● TASK ITEM
Give all of the records again. Match them exactly.

● SUPPLIED MATERIAL
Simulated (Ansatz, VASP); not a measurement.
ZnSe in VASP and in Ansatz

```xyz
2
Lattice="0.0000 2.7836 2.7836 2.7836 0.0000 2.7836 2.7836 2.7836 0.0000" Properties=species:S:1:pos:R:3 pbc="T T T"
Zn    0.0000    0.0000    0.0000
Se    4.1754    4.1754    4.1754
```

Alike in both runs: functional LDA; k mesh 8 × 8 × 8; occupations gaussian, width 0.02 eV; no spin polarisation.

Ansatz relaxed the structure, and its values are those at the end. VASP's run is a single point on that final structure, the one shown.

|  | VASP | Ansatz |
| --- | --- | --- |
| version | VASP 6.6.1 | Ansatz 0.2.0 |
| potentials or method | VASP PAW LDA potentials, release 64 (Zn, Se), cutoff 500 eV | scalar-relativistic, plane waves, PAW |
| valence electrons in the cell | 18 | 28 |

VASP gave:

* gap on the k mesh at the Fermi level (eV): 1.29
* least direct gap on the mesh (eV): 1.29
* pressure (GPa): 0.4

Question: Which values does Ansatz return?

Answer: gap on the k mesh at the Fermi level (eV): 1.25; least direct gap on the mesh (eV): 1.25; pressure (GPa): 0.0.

● EXERCISE SOLUTION
Simulated (Ansatz, VASP); not a measurement.
ZnSe in VASP and in Ansatz

```xyz
2
Lattice="0.0000 2.7836 2.7836 2.7836 0.0000 2.7836 2.7836 2.7836 0.0000" Properties=species:S:1:pos:R:3 pbc="T T T"
Zn    0.0000    0.0000    0.0000
Se    4.1754    4.1754    4.1754
```

Alike in both runs: functional LDA; k mesh 8 × 8 × 8; occupations gaussian, width 0.02 eV; no spin polarisation.

Ansatz relaxed the structure, and its values are those at the end. VASP's run is a single point on that final structure, the one shown.

|  | VASP | Ansatz |
| --- | --- | --- |
| version | VASP 6.6.1 | Ansatz 0.2.0 |
| potentials or method | VASP PAW LDA potentials, release 64 (Zn, Se), cutoff 500 eV | scalar-relativistic, plane waves, PAW |
| valence electrons in the cell | 18 | 28 |

VASP gave:

* gap on the k mesh at the Fermi level (eV): 1.29
* least direct gap on the mesh (eV): 1.29
* pressure (GPa): 0.4

Question: Which values does Ansatz return?

Answer: gap on the k mesh at the Fermi level (eV): 1.25; least direct gap on the mesh (eV): 1.25; pressure (GPa): 0.0.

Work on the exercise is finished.